## STUDY MATERIAL
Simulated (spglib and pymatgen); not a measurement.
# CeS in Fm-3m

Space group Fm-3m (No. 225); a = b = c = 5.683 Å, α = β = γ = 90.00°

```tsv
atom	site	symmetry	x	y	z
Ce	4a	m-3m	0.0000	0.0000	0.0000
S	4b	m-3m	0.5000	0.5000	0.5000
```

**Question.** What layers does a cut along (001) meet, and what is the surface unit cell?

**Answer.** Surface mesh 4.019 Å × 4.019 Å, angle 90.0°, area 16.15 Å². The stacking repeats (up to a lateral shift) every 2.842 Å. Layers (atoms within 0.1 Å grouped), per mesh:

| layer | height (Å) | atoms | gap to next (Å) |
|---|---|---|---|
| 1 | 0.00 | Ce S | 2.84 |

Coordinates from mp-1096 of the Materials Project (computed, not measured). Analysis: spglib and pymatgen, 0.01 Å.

## WORK ORDER
Take each line of the listing above and set it down again exactly.

## RESPONSE BOX
Simulated (spglib and pymatgen); not a measurement.
# CeS in Fm-3m

Space group Fm-3m (No. 225); a = b = c = 5.683 Å, α = β = γ = 90.00°

```tsv
atom	site	symmetry	x	y	z
Ce	4a	m-3m	0.0000	0.0000	0.0000
S	4b	m-3m	0.5000	0.5000	0.5000
```

**Question.** What layers does a cut along (001) meet, and what is the surface unit cell?

**Answer.** Surface mesh 4.019 Å × 4.019 Å, angle 90.0°, area 16.15 Å². The stacking repeats (up to a lateral shift) every 2.842 Å. Layers (atoms within 0.1 Å grouped), per mesh:

| layer | height (Å) | atoms | gap to next (Å) |
|---|---|---|---|
| 1 | 0.00 | Ce S | 2.84 |

Coordinates from mp-1096 of the Materials Project (computed, not measured). Analysis: spglib and pymatgen, 0.01 Å.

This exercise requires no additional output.